* Work item:
Every record must appear in your reply exactly as written.

[Record set Boundary: Start]

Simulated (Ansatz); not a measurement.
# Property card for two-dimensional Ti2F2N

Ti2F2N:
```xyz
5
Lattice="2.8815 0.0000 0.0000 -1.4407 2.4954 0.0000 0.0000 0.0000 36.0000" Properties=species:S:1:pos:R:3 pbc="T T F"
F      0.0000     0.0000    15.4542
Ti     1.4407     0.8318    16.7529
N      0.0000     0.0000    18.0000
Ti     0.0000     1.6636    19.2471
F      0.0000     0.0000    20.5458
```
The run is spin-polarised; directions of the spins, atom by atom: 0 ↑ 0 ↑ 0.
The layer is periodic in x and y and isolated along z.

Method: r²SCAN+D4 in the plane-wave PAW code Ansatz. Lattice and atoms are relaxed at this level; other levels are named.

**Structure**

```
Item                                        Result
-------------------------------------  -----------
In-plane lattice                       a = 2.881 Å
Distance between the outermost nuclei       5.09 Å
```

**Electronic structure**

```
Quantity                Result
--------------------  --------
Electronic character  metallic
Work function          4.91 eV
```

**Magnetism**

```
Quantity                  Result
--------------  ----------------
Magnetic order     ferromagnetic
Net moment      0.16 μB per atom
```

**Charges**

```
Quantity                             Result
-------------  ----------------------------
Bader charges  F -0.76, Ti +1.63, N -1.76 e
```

[Record set Boundary: End]

* Task answer:
Simulated (Ansatz); not a measurement.
# Property card for two-dimensional Ti2F2N

Ti2F2N:
```xyz
5
Lattice="2.8815 0.0000 0.0000 -1.4407 2.4954 0.0000 0.0000 0.0000 36.0000" Properties=species:S:1:pos:R:3 pbc="T T F"
F      0.0000     0.0000    15.4542
Ti     1.4407     0.8318    16.7529
N      0.0000     0.0000    18.0000
Ti     0.0000     1.6636    19.2471
F      0.0000     0.0000    20.5458
```
The run is spin-polarised; directions of the spins, atom by atom: 0 ↑ 0 ↑ 0.
The layer is periodic in x and y and isolated along z.

Method: r²SCAN+D4 in the plane-wave PAW code Ansatz. Lattice and atoms are relaxed at this level; other levels are named.

**Structure**

```
Item                                        Result
-------------------------------------  -----------
In-plane lattice                       a = 2.881 Å
Distance between the outermost nuclei       5.09 Å
```

**Electronic structure**

```
Quantity                Result
--------------------  --------
Electronic character  metallic
Work function          4.91 eV
```

**Magnetism**

```
Quantity                  Result
--------------  ----------------
Magnetic order     ferromagnetic
Net moment      0.16 μB per atom
```

**Charges**

```
Quantity                             Result
-------------  ----------------------------
Bader charges  F -0.76, Ti +1.63, N -1.76 e
```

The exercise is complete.